Work instruction: Every line of the data below should be retyped exactly.

Data provided:
——

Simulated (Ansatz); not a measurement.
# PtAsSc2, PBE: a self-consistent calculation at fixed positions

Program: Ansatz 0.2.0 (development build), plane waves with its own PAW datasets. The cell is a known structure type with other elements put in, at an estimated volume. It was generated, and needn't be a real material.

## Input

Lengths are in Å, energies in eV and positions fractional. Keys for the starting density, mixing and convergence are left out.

——

Solution:
Simulated (Ansatz); not a measurement.
# PtAsSc2, PBE: a self-consistent calculation at fixed positions

Program: Ansatz 0.2.0 (development build), plane waves with its own PAW datasets. The cell is a known structure type with other elements put in, at an estimated volume. It was generated, and needn't be a real material.

## Input

Lengths are in Å, energies in eV and positions fractional. Keys for the starting density, mixing and convergence are left out.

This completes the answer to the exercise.